— Action item —
What appears from the first line of the records below through the line containing "Computed with DFT, PBE, PAW" must be reproduced verbatim.

(Data for analysis Opens)

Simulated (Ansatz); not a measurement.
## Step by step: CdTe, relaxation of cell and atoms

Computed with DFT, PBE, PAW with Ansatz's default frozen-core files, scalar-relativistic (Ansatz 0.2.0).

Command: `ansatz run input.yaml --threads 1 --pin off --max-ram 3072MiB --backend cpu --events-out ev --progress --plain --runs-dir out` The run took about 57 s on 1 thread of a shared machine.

(Data for analysis Closes)

— Written reply —
Simulated (Ansatz); not a measurement.
## Step by step: CdTe, relaxation of cell and atoms

Computed with DFT, PBE, PAW with Ansatz's default frozen-core files, scalar-relativistic (Ansatz 0.2.0).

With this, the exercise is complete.